▶ Information given:
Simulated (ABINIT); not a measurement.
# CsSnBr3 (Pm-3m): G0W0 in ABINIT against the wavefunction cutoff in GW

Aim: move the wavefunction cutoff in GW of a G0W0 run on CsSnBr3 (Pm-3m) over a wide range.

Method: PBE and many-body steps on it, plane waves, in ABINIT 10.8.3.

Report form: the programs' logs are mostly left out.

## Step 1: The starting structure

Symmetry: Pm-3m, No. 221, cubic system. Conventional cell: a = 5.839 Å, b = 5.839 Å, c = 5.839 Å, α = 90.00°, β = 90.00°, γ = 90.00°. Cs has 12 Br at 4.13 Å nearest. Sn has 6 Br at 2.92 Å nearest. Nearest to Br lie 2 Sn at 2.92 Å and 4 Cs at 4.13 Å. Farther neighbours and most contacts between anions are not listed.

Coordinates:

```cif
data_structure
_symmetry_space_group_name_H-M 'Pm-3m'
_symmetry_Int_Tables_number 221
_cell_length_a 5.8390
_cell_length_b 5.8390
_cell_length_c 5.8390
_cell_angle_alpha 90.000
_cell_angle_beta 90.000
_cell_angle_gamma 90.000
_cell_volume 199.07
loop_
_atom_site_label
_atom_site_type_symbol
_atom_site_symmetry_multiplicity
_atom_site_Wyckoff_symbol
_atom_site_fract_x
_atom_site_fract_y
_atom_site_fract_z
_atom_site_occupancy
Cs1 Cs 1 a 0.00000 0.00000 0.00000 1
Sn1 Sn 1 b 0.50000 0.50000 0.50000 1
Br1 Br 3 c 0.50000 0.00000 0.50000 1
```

▶ Work order: Print each entry precisely. Include every line.

▶ Expected answer:
Simulated (ABINIT); not a measurement.
# CsSnBr3 (Pm-3m): G0W0 in ABINIT against the wavefunction cutoff in GW

Aim: move the wavefunction cutoff in GW of a G0W0 run on CsSnBr3 (Pm-3m) over a wide range.

Method: PBE and many-body steps on it, plane waves, in ABINIT 10.8.3.

Report form: the programs' logs are mostly left out.

## Step 1: The starting structure

Symmetry: Pm-3m, No. 221, cubic system. Conventional cell: a = 5.839 Å, b = 5.839 Å, c = 5.839 Å, α = 90.00°, β = 90.00°, γ = 90.00°. Cs has 12 Br at 4.13 Å nearest. Sn has 6 Br at 2.92 Å nearest. Nearest to Br lie 2 Sn at 2.92 Å and 4 Cs at 4.13 Å. Farther neighbours and most contacts between anions are not listed.

Coordinates:

```cif
data_structure
_symmetry_space_group_name_H-M 'Pm-3m'
_symmetry_Int_Tables_number 221
_cell_length_a 5.8390
_cell_length_b 5.8390
_cell_length_c 5.8390
_cell_angle_alpha 90.000
_cell_angle_beta 90.000
_cell_angle_gamma 90.000
_cell_volume 199.07
loop_
_atom_site_label
_atom_site_type_symbol
_atom_site_symmetry_multiplicity
_atom_site_Wyckoff_symbol
_atom_site_fract_x
_atom_site_fract_y
_atom_site_fract_z
_atom_site_occupancy
Cs1 Cs 1 a 0.00000 0.00000 0.00000 1
Sn1 Sn 1 b 0.50000 0.50000 0.50000 1
Br1 Br 3 c 0.50000 0.00000 0.50000 1
```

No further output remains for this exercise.